» **BRIEF**:
Give back all of the data unchanged. Keep every word as it is.

╔══
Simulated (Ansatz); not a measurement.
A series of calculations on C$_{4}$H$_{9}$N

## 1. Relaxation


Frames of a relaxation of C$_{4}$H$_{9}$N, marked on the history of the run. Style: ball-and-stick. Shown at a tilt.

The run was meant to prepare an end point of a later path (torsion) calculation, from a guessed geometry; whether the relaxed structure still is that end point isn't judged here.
╚══

» **WORKED SOLUTION**:
Simulated (Ansatz); not a measurement.
A series of calculations on C$_{4}$H$_{9}$N

## 1. Relaxation


Frames of a relaxation of C$_{4}$H$_{9}$N, marked on the history of the run. Style: ball-and-stick. Shown at a tilt.

The run was meant to prepare an end point of a later path (torsion) calculation, from a guessed geometry; whether the relaxed structure still is that end point isn't judged here.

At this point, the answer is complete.